■ DATASET RECORDS
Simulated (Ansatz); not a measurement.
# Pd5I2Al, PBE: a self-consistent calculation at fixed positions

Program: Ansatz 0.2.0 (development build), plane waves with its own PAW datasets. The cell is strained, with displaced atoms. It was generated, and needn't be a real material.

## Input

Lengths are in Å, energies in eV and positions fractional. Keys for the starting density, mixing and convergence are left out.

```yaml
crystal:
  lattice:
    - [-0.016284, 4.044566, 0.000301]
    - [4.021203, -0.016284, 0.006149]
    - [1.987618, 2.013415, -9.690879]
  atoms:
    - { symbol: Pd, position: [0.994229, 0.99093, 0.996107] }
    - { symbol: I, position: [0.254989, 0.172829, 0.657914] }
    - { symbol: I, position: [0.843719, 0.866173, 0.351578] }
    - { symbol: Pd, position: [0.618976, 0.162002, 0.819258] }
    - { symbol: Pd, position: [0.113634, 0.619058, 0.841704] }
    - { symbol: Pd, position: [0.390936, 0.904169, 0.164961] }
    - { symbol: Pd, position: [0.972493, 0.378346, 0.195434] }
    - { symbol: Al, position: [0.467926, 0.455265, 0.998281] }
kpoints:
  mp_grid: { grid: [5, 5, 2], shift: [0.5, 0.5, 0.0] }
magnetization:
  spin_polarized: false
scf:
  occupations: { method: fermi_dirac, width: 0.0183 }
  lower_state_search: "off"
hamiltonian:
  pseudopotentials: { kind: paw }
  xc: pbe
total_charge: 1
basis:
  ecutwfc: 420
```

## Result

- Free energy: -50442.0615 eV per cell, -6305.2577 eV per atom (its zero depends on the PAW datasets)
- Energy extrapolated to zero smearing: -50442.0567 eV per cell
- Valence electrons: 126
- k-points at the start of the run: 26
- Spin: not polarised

■ WORK ITEM
Where the line holding "- Free energy: -50442.0615" appears in the listing above, start reproducing exactly, and end with the line holding "- k-points at the start of the run: 26".

■ TASK RESPONSE
- Free energy: -50442.0615 eV per cell, -6305.2577 eV per atom (its zero depends on the PAW datasets)
- Energy extrapolated to zero smearing: -50442.0567 eV per cell
- Valence electrons: 126
- k-points at the start of the run: 26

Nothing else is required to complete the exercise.